Please give the data again in full, exactly as it reads.

((

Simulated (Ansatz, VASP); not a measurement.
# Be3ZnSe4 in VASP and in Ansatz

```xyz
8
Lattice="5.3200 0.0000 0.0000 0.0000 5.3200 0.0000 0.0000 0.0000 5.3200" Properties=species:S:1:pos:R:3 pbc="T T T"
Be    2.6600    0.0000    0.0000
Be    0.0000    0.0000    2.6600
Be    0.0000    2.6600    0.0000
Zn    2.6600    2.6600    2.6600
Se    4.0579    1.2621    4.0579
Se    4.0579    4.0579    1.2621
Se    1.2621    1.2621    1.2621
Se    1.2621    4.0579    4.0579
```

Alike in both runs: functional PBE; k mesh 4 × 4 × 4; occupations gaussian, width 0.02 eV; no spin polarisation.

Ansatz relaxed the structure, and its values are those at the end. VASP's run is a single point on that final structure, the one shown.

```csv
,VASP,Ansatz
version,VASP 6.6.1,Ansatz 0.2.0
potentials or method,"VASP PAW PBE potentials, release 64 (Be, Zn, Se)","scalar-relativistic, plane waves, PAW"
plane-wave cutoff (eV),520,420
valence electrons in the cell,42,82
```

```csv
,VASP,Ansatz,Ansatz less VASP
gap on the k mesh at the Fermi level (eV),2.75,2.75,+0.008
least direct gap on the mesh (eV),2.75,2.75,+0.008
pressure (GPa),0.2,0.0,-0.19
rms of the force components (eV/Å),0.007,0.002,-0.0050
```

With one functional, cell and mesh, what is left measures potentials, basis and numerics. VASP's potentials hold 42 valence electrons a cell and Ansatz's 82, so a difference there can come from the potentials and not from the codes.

))

** ANSWER SECTION **
Simulated (Ansatz, VASP); not a measurement.
# Be3ZnSe4 in VASP and in Ansatz

```xyz
8
Lattice="5.3200 0.0000 0.0000 0.0000 5.3200 0.0000 0.0000 0.0000 5.3200" Properties=species:S:1:pos:R:3 pbc="T T T"
Be    2.6600    0.0000    0.0000
Be    0.0000    0.0000    2.6600
Be    0.0000    2.6600    0.0000
Zn    2.6600    2.6600    2.6600
Se    4.0579    1.2621    4.0579
Se    4.0579    4.0579    1.2621
Se    1.2621    1.2621    1.2621
Se    1.2621    4.0579    4.0579
```

Alike in both runs: functional PBE; k mesh 4 × 4 × 4; occupations gaussian, width 0.02 eV; no spin polarisation.

Ansatz relaxed the structure, and its values are those at the end. VASP's run is a single point on that final structure, the one shown.

```csv
,VASP,Ansatz
version,VASP 6.6.1,Ansatz 0.2.0
potentials or method,"VASP PAW PBE potentials, release 64 (Be, Zn, Se)","scalar-relativistic, plane waves, PAW"
plane-wave cutoff (eV),520,420
valence electrons in the cell,42,82
```

```csv
,VASP,Ansatz,Ansatz less VASP
gap on the k mesh at the Fermi level (eV),2.75,2.75,+0.008
least direct gap on the mesh (eV),2.75,2.75,+0.008
pressure (GPa),0.2,0.0,-0.19
rms of the force components (eV/Å),0.007,0.002,-0.0050
```

With one functional, cell and mesh, what is left measures potentials, basis and numerics. VASP's potentials hold 42 valence electrons a cell and Ansatz's 82, so a difference there can come from the potentials and not from the codes.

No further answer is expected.